---------------

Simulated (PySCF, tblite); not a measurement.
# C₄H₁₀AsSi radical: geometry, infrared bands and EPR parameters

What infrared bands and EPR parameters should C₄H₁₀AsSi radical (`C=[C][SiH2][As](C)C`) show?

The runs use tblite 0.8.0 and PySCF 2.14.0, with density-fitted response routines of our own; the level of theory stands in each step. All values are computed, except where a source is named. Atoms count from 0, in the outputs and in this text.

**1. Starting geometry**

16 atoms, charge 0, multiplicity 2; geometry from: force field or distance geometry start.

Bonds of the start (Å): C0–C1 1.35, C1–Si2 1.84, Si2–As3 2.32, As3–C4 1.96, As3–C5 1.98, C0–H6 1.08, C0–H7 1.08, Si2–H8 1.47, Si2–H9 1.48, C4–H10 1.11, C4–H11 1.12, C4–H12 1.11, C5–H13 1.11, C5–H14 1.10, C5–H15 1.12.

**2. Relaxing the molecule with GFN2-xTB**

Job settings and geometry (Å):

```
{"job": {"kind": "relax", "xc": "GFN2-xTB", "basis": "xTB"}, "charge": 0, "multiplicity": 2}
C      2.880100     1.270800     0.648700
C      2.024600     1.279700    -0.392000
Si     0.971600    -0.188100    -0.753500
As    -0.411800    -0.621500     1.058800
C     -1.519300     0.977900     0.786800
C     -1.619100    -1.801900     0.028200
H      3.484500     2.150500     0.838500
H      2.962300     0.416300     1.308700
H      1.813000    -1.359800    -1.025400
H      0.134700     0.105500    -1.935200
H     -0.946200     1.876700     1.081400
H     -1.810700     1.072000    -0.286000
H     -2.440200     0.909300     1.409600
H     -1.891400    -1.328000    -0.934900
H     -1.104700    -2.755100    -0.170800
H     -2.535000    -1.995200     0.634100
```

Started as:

---------------

[WORK TASK]:
Verbatim output is expected for the lines from the start of the data to the line in which "Bonds of the" appears, both included.

[ANSWER SPACE]:
Simulated (PySCF, tblite); not a measurement.
# C₄H₁₀AsSi radical: geometry, infrared bands and EPR parameters

What infrared bands and EPR parameters should C₄H₁₀AsSi radical (`C=[C][SiH2][As](C)C`) show?

The runs use tblite 0.8.0 and PySCF 2.14.0, with density-fitted response routines of our own; the level of theory stands in each step. All values are computed, except where a source is named. Atoms count from 0, in the outputs and in this text.

**1. Starting geometry**

16 atoms, charge 0, multiplicity 2; geometry from: force field or distance geometry start.

Bonds of the start (Å): C0–C1 1.35, C1–Si2 1.84, Si2–As3 2.32, As3–C4 1.96, As3–C5 1.98, C0–H6 1.08, C0–H7 1.08, Si2–H8 1.47, Si2–H9 1.48, C4–H10 1.11, C4–H11 1.12, C4–H12 1.11, C5–H13 1.11, C5–H14 1.10, C5–H15 1.12.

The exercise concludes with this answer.